§ INFORMATION PROVIDED
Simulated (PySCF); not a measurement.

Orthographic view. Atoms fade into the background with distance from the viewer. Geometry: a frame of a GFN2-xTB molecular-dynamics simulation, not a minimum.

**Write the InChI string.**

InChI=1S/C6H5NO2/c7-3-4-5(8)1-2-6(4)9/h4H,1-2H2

§ BRIEF
Given the data above, transcribe exactly the lines from the one containing "Orthographic view. Atoms" down to the one containing "the InChI string.**", and no others.

§ ANSWER SPACE
Orthographic view. Atoms fade into the background with distance from the viewer. Geometry: a frame of a GFN2-xTB molecular-dynamics simulation, not a minimum.

**Write the InChI string.**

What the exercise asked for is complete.